Every entry has to be output exactly, with none skipped.

Data for review -
╭──

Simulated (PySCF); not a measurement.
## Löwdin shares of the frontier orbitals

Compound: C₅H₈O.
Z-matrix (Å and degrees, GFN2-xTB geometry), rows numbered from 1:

╰──

Task response -
Simulated (PySCF); not a measurement.
## Löwdin shares of the frontier orbitals

Compound: C₅H₈O.
Z-matrix (Å and degrees, GFN2-xTB geometry), rows numbered from 1:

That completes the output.